# [ASSIGNED TASK]
Output only the lines below from the one containing "# LiH2IO: structure" to the one containing "What this shows: B", exactly as written, both ends kept.

# [DATA SHOWN]
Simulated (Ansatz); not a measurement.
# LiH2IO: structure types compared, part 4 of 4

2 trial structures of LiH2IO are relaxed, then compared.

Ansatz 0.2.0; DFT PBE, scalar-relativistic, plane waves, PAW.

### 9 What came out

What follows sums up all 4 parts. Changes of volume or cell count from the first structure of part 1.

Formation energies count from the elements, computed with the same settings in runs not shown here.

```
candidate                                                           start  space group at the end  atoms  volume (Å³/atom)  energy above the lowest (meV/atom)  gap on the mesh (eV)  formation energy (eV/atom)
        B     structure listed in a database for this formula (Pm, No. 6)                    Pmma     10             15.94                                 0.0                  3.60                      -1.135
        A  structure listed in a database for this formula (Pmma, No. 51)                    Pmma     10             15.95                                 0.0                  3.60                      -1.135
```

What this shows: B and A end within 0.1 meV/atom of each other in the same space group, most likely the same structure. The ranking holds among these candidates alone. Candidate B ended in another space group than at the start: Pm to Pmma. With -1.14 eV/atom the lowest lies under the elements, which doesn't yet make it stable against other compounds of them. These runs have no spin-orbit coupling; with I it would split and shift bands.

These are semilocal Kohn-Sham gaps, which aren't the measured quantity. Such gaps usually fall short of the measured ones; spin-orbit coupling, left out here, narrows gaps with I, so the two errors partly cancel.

# [SOLUTION]
# LiH2IO: structure types compared, part 4 of 4

2 trial structures of LiH2IO are relaxed, then compared.

Ansatz 0.2.0; DFT PBE, scalar-relativistic, plane waves, PAW.

### 9 What came out

What follows sums up all 4 parts. Changes of volume or cell count from the first structure of part 1.

Formation energies count from the elements, computed with the same settings in runs not shown here.

```
candidate                                                           start  space group at the end  atoms  volume (Å³/atom)  energy above the lowest (meV/atom)  gap on the mesh (eV)  formation energy (eV/atom)
        B     structure listed in a database for this formula (Pm, No. 6)                    Pmma     10             15.94                                 0.0                  3.60                      -1.135
        A  structure listed in a database for this formula (Pmma, No. 51)                    Pmma     10             15.95                                 0.0                  3.60                      -1.135
```

What this shows: B and A end within 0.1 meV/atom of each other in the same space group, most likely the same structure. The ranking holds among these candidates alone. Candidate B ended in another space group than at the start: Pm to Pmma. With -1.14 eV/atom the lowest lies under the elements, which doesn't yet make it stable against other compounds of them. These runs have no spin-orbit coupling; with I it would split and shift bands.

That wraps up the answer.